******************************

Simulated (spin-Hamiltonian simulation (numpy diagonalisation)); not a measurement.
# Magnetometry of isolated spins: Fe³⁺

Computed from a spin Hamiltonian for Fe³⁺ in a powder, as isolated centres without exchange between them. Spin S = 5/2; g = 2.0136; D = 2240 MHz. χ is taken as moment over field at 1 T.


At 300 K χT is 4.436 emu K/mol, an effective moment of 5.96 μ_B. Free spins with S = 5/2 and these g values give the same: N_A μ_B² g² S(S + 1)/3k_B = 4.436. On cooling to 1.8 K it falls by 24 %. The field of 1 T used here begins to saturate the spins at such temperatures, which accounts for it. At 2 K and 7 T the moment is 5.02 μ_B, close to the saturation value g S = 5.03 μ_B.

******************************

Work order: Retype every entry exactly as it stands.

Response box:
Simulated (spin-Hamiltonian simulation (numpy diagonalisation)); not a measurement.
# Magnetometry of isolated spins: Fe³⁺

Computed from a spin Hamiltonian for Fe³⁺ in a powder, as isolated centres without exchange between them. Spin S = 5/2; g = 2.0136; D = 2240 MHz. χ is taken as moment over field at 1 T.


At 300 K χT is 4.436 emu K/mol, an effective moment of 5.96 μ_B. Free spins with S = 5/2 and these g values give the same: N_A μ_B² g² S(S + 1)/3k_B = 4.436. On cooling to 1.8 K it falls by 24 %. The field of 1 T used here begins to saturate the spins at such temperatures, which accounts for it. At 2 K and 7 T the moment is 5.02 μ_B, close to the saturation value g S = 5.03 μ_B.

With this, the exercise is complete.